> [Data section]:
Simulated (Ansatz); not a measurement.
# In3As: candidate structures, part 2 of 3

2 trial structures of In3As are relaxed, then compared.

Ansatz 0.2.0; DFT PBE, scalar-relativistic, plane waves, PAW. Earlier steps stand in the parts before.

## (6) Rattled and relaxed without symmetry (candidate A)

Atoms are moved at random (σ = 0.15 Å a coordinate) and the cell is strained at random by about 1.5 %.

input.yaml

> [Work order]:
Nothing should be returned except the lines from the first line of the data above through the line with "Atoms are moved", each one exact.

> [Reply]:
Simulated (Ansatz); not a measurement.
# In3As: candidate structures, part 2 of 3

2 trial structures of In3As are relaxed, then compared.

Ansatz 0.2.0; DFT PBE, scalar-relativistic, plane waves, PAW. Earlier steps stand in the parts before.

## (6) Rattled and relaxed without symmetry (candidate A)

Atoms are moved at random (σ = 0.15 Å a coordinate) and the cell is strained at random by about 1.5 %.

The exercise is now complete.